Give the data again exactly, stopping after the "A: gap on the" line.

::::::

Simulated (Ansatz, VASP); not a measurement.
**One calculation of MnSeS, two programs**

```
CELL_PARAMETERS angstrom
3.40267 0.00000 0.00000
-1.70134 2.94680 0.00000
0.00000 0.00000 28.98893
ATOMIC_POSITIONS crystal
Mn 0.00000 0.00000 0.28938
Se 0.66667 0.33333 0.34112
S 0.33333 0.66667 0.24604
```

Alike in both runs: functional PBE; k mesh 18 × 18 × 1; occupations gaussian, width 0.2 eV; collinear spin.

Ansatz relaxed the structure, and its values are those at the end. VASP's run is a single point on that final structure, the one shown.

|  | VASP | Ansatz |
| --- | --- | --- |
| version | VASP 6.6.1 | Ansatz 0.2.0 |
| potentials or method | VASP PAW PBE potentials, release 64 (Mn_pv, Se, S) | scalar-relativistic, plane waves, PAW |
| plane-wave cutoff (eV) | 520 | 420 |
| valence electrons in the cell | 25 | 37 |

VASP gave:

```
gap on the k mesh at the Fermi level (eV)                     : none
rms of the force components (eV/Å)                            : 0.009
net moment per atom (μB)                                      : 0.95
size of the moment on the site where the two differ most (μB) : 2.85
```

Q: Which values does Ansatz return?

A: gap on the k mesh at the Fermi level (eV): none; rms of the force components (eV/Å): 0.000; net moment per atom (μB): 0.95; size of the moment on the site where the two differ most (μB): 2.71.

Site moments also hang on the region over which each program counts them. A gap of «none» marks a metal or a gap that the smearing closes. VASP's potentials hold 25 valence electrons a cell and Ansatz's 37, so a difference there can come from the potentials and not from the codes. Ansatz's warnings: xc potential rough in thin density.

::::::

* **ANSWER SECTION**:
Simulated (Ansatz, VASP); not a measurement.
**One calculation of MnSeS, two programs**

```
CELL_PARAMETERS angstrom
3.40267 0.00000 0.00000
-1.70134 2.94680 0.00000
0.00000 0.00000 28.98893
ATOMIC_POSITIONS crystal
Mn 0.00000 0.00000 0.28938
Se 0.66667 0.33333 0.34112
S 0.33333 0.66667 0.24604
```

Alike in both runs: functional PBE; k mesh 18 × 18 × 1; occupations gaussian, width 0.2 eV; collinear spin.

Ansatz relaxed the structure, and its values are those at the end. VASP's run is a single point on that final structure, the one shown.

|  | VASP | Ansatz |
| --- | --- | --- |
| version | VASP 6.6.1 | Ansatz 0.2.0 |
| potentials or method | VASP PAW PBE potentials, release 64 (Mn_pv, Se, S) | scalar-relativistic, plane waves, PAW |
| plane-wave cutoff (eV) | 520 | 420 |
| valence electrons in the cell | 25 | 37 |

VASP gave:

```
gap on the k mesh at the Fermi level (eV)                     : none
rms of the force components (eV/Å)                            : 0.009
net moment per atom (μB)                                      : 0.95
size of the moment on the site where the two differ most (μB) : 2.85
```

Q: Which values does Ansatz return?

A: gap on the k mesh at the Fermi level (eV): none; rms of the force components (eV/Å): 0.000; net moment per atom (μB): 0.95; size of the moment on the site where the two differ most (μB): 2.71.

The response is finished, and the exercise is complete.